Extracted entries
——————

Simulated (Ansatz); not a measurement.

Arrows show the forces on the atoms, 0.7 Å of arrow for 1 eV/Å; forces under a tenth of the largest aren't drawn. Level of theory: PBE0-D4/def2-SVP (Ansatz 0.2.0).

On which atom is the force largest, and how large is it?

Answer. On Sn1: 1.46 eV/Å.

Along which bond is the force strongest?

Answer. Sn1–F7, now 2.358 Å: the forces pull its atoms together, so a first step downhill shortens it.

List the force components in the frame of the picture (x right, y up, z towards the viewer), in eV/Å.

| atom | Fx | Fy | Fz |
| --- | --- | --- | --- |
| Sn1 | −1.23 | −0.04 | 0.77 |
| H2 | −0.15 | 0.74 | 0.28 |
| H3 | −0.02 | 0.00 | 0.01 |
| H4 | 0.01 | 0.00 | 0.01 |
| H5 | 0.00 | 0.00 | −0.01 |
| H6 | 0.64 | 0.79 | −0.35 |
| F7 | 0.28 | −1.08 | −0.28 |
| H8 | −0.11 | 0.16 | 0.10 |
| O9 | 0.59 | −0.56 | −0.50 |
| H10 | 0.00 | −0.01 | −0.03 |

——————

Work item
In the entries above, restate word for word the lines between the one holding "Answer. Sn1–F7, now" and the one holding "0.59 | −0.56 | −0.50 |", inclusive, and nothing besides.

Exercise response
Answer. Sn1–F7, now 2.358 Å: the forces pull its atoms together, so a first step downhill shortens it.

List the force components in the frame of the picture (x right, y up, z towards the viewer), in eV/Å.

| atom | Fx | Fy | Fz |
| --- | --- | --- | --- |
| Sn1 | −1.23 | −0.04 | 0.77 |
| H2 | −0.15 | 0.74 | 0.28 |
| H3 | −0.02 | 0.00 | 0.01 |
| H4 | 0.01 | 0.00 | 0.01 |
| H5 | 0.00 | 0.00 | −0.01 |
| H6 | 0.64 | 0.79 | −0.35 |
| F7 | 0.28 | −1.08 | −0.28 |
| H8 | −0.11 | 0.16 | 0.10 |
| O9 | 0.59 | −0.56 | −0.50 |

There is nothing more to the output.